ASSIGNMENT: Look below for the line containing "## Step 2: The bare metal"; from there through the line containing "The metal alone, strained", both lines included, please set down each line exactly and nothing else.

GIVEN RECORDS: Begin

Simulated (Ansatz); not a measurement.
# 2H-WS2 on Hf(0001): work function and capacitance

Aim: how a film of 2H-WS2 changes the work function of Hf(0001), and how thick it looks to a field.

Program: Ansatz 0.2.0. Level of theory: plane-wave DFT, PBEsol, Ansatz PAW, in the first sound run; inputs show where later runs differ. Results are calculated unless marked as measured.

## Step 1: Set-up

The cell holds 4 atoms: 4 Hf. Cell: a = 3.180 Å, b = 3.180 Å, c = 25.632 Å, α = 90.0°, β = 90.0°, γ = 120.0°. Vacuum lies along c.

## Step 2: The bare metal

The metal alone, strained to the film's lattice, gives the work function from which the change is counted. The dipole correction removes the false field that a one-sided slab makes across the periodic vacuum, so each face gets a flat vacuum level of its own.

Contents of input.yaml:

GIVEN RECORDS: End

ANSWER BOX:
## Step 2: The bare metal

The metal alone, strained to the film's lattice, gives the work function from which the change is counted. The dipole correction removes the false field that a one-sided slab makes across the periodic vacuum, so each face gets a flat vacuum level of its own.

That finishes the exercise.